Two lines mark the range in the entries below: the one holding "16 atoms, charge" and the one holding "## Step 2: Nuclear shieldings: PBE0/pcSseg-1". Set down those two and all lines between them, exactly.

====================
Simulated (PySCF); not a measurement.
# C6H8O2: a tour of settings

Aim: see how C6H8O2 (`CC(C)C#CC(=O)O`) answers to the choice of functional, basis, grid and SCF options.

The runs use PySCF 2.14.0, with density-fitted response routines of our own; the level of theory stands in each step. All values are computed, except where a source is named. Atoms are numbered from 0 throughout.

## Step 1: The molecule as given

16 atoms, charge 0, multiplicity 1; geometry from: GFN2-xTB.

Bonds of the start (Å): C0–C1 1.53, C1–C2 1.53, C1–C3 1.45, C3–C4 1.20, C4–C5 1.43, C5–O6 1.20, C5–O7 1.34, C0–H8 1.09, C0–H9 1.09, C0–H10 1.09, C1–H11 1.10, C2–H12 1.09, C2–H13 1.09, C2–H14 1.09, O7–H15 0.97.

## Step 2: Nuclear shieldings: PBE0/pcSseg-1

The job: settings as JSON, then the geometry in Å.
====================

_Reply_
16 atoms, charge 0, multiplicity 1; geometry from: GFN2-xTB.

Bonds of the start (Å): C0–C1 1.53, C1–C2 1.53, C1–C3 1.45, C3–C4 1.20, C4–C5 1.43, C5–O6 1.20, C5–O7 1.34, C0–H8 1.09, C0–H9 1.09, C0–H10 1.09, C1–H11 1.10, C2–H12 1.09, C2–H13 1.09, C2–H14 1.09, O7–H15 0.97.

## Step 2: Nuclear shieldings: PBE0/pcSseg-1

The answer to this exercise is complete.